WORK REQUEST:
Output the data word for word. Begin at its first line and end at the line with "One crystal, MgCdS2, is".

─── EXTRACTED RECORDS ───

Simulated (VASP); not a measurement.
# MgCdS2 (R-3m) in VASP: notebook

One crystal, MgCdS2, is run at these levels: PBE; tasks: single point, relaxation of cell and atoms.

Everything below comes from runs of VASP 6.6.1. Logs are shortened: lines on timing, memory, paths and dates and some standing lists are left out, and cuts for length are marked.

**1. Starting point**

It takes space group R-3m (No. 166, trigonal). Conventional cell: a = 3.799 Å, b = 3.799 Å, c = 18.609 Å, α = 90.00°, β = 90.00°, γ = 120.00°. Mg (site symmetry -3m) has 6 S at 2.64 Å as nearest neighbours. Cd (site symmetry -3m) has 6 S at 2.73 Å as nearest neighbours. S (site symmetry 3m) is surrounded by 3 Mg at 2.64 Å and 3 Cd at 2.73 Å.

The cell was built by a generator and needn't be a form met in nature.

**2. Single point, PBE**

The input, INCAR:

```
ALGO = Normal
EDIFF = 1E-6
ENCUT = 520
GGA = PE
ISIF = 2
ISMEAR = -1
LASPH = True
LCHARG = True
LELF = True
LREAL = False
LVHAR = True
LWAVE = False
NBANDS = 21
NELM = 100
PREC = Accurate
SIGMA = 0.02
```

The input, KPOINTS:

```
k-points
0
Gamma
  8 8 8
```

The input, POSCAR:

───

EXERCISE RESPONSE:
Simulated (VASP); not a measurement.
# MgCdS2 (R-3m) in VASP: notebook

One crystal, MgCdS2, is run at these levels: PBE; tasks: single point, relaxation of cell and atoms.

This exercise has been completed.